### WORK TASK
Output every line from the beginning of the records through the line that contains "Single point, PBE**", exactly as it appears.

>>

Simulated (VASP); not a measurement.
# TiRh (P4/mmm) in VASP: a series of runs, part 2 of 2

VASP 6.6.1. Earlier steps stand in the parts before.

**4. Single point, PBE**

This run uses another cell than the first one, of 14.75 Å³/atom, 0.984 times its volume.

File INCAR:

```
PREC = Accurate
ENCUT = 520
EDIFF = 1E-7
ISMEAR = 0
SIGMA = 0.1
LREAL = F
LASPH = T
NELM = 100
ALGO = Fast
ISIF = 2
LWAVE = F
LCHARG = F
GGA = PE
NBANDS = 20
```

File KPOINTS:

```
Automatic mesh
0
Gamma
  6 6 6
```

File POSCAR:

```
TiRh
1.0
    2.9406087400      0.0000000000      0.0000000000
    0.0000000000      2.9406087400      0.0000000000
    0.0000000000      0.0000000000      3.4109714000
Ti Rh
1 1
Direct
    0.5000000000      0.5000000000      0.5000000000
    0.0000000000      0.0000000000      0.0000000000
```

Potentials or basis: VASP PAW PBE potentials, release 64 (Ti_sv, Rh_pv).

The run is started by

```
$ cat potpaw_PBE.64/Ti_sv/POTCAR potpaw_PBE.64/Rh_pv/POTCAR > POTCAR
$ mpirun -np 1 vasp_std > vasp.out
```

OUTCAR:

<<

### EXERCISE RESPONSE
Simulated (VASP); not a measurement.
# TiRh (P4/mmm) in VASP: a series of runs, part 2 of 2

VASP 6.6.1. Earlier steps stand in the parts before.

**4. Single point, PBE**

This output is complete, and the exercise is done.